----------

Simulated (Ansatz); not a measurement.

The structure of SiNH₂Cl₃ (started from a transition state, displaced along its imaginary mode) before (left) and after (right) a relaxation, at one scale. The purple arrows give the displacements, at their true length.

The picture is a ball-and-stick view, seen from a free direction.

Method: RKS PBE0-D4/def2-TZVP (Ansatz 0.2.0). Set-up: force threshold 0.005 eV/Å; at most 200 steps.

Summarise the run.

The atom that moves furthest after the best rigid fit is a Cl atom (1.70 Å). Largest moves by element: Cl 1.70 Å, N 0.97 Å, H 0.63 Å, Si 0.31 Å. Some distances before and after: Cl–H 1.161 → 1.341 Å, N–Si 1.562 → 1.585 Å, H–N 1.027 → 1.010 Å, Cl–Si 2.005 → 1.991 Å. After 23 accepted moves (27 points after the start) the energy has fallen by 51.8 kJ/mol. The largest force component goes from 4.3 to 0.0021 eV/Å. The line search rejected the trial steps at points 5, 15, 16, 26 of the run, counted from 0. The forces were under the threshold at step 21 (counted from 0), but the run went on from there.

----------

*Work item*
Your answer must be the lines from the first line of the entries above through the line that contains "Summarise the run.", written out exactly.

*Your response*
Simulated (Ansatz); not a measurement.

The structure of SiNH₂Cl₃ (started from a transition state, displaced along its imaginary mode) before (left) and after (right) a relaxation, at one scale. The purple arrows give the displacements, at their true length.

The picture is a ball-and-stick view, seen from a free direction.

Method: RKS PBE0-D4/def2-TZVP (Ansatz 0.2.0). Set-up: force threshold 0.005 eV/Å; at most 200 steps.

Summarise the run.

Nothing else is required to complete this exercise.